### MATERIAL SHOWN
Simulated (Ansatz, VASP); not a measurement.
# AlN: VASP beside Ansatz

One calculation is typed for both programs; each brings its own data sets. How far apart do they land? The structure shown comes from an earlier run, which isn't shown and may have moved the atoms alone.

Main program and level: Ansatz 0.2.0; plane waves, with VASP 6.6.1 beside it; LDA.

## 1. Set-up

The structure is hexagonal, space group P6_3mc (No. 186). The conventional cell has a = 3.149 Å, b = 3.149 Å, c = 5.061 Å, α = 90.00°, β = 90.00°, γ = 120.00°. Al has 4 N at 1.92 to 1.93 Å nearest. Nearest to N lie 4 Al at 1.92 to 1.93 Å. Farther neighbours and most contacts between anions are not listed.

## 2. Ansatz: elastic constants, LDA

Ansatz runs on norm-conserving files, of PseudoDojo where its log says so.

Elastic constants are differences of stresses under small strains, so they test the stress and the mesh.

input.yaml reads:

### WORK ORDER
Print the records above again, every one, exactly as written.

### WRITTEN REPLY
Simulated (Ansatz, VASP); not a measurement.
# AlN: VASP beside Ansatz

One calculation is typed for both programs; each brings its own data sets. How far apart do they land? The structure shown comes from an earlier run, which isn't shown and may have moved the atoms alone.

Main program and level: Ansatz 0.2.0; plane waves, with VASP 6.6.1 beside it; LDA.

## 1. Set-up

The structure is hexagonal, space group P6_3mc (No. 186). The conventional cell has a = 3.149 Å, b = 3.149 Å, c = 5.061 Å, α = 90.00°, β = 90.00°, γ = 120.00°. Al has 4 N at 1.92 to 1.93 Å nearest. Nearest to N lie 4 Al at 1.92 to 1.93 Å. Farther neighbours and most contacts between anions are not listed.

## 2. Ansatz: elastic constants, LDA

Ansatz runs on norm-conserving files, of PseudoDojo where its log says so.

Elastic constants are differences of stresses under small strains, so they test the stress and the mesh.

input.yaml reads:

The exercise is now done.